+ + + +

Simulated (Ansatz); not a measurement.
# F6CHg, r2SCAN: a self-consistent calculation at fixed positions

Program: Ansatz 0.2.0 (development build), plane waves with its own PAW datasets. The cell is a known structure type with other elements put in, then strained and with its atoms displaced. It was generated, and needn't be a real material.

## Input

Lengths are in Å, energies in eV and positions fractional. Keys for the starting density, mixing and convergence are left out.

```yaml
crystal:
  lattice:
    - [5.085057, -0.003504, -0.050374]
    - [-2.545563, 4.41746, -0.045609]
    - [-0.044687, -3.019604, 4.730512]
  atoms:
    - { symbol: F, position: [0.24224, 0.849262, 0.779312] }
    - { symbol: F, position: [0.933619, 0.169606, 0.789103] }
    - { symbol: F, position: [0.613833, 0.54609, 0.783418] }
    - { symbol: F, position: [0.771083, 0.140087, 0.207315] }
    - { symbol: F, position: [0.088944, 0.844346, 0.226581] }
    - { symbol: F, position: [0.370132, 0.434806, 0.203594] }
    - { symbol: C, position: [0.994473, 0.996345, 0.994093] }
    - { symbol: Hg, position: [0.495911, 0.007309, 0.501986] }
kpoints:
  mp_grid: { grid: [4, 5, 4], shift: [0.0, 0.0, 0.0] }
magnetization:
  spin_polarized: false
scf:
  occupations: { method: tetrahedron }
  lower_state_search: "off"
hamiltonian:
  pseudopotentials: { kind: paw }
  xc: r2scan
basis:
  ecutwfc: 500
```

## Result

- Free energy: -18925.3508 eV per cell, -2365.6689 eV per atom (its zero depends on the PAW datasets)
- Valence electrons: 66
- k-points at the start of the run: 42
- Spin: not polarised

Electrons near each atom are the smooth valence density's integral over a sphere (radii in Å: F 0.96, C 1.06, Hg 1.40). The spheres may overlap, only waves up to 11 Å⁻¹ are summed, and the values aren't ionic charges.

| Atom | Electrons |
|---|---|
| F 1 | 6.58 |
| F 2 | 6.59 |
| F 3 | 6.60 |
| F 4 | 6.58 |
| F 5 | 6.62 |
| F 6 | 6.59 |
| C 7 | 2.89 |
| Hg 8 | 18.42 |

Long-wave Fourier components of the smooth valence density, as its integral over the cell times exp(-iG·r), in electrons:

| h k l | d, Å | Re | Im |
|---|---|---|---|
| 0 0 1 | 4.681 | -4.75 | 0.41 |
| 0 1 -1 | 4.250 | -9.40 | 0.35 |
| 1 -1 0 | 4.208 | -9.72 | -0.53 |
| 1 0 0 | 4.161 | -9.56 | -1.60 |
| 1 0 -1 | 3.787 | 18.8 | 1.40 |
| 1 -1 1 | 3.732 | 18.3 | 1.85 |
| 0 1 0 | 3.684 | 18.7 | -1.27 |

+ + + +

* [Work request]: What you give back should be only the lines of the records above, starting at the line with "-9.40 | 0.35 |" and ending at the line with "18.3 | 1.85 |", restated word for word.

* [Response box]:
| 0 1 -1 | 4.250 | -9.40 | 0.35 |
| 1 -1 0 | 4.208 | -9.72 | -0.53 |
| 1 0 0 | 4.161 | -9.56 | -1.60 |
| 1 0 -1 | 3.787 | 18.8 | 1.40 |
| 1 -1 1 | 3.732 | 18.3 | 1.85 |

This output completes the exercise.